- Required action -
Once the line holding "## Dilute partial oxidation" is found in the listing below, write it out and each later line exactly, up to and including the one holding "A perfectly stirred".

═══ Dataset records ═══

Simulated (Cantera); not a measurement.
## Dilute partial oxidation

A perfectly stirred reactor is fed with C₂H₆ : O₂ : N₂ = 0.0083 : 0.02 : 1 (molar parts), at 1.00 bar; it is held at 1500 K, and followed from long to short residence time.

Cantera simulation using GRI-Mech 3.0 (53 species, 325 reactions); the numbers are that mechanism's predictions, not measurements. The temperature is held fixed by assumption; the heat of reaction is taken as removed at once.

═══

- Exercise answer -
## Dilute partial oxidation

A perfectly stirred reactor is fed with C₂H₆ : O₂ : N₂ = 0.0083 : 0.02 : 1 (molar parts), at 1.00 bar; it is held at 1500 K, and followed from long to short residence time.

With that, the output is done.